> _Exercise_:
Without changing a single word, set down all of the records.

-- Data records follows --

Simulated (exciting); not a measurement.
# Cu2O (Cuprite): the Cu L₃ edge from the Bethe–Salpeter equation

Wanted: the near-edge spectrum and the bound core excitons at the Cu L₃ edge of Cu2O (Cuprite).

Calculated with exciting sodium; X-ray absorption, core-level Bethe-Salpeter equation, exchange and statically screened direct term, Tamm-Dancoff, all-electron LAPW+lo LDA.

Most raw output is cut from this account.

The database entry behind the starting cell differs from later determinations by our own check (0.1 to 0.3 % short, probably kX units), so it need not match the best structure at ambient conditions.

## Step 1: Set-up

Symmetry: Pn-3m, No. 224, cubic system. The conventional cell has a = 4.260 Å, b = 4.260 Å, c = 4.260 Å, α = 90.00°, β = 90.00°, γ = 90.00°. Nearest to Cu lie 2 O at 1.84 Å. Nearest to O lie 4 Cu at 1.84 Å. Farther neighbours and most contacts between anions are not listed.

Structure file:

-- Data records concluded --

> _Reply_:
Simulated (exciting); not a measurement.
# Cu2O (Cuprite): the Cu L₃ edge from the Bethe–Salpeter equation

Wanted: the near-edge spectrum and the bound core excitons at the Cu L₃ edge of Cu2O (Cuprite).

Calculated with exciting sodium; X-ray absorption, core-level Bethe-Salpeter equation, exchange and statically screened direct term, Tamm-Dancoff, all-electron LAPW+lo LDA.

Most raw output is cut from this account.

The database entry behind the starting cell differs from later determinations by our own check (0.1 to 0.3 % short, probably kX units), so it need not match the best structure at ambient conditions.

## Step 1: Set-up

Symmetry: Pn-3m, No. 224, cubic system. The conventional cell has a = 4.260 Å, b = 4.260 Å, c = 4.260 Å, α = 90.00°, β = 90.00°, γ = 90.00°. Nearest to Cu lie 2 O at 1.84 Å. Nearest to O lie 4 Cu at 1.84 Å. Farther neighbours and most contacts between anions are not listed.

Structure file:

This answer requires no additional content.